Recorded data
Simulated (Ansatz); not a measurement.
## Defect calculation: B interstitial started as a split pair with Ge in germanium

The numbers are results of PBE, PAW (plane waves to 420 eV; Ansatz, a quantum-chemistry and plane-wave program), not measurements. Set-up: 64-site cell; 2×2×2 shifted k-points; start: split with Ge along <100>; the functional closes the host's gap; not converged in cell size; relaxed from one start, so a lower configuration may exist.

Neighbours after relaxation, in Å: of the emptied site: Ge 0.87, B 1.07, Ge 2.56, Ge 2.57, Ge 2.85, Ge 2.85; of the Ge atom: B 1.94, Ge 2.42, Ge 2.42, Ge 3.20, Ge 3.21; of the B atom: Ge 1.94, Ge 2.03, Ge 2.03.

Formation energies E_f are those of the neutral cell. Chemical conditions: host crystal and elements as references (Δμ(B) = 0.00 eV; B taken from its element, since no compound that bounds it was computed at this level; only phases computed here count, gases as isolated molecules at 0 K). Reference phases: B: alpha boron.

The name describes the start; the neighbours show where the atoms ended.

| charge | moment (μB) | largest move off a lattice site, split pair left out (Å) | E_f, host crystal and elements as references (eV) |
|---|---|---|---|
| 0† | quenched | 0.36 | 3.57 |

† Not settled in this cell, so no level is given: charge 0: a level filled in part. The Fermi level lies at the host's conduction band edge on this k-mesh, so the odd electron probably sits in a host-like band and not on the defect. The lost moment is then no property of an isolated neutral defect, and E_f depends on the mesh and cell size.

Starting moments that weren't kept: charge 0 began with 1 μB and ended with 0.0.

Brief
Which lines run from the one holding "Formation energies E_f" through the one holding "and cell size." in the records above? Repeat them exactly, both included, and nothing more.

Task solution
Formation energies E_f are those of the neutral cell. Chemical conditions: host crystal and elements as references (Δμ(B) = 0.00 eV; B taken from its element, since no compound that bounds it was computed at this level; only phases computed here count, gases as isolated molecules at 0 K). Reference phases: B: alpha boron.

The name describes the start; the neighbours show where the atoms ended.

| charge | moment (μB) | largest move off a lattice site, split pair left out (Å) | E_f, host crystal and elements as references (eV) |
|---|---|---|---|
| 0† | quenched | 0.36 | 3.57 |

† Not settled in this cell, so no level is given: charge 0: a level filled in part. The Fermi level lies at the host's conduction band edge on this k-mesh, so the odd electron probably sits in a host-like band and not on the defect. The lost moment is then no property of an isolated neutral defect, and E_f depends on the mesh and cell size.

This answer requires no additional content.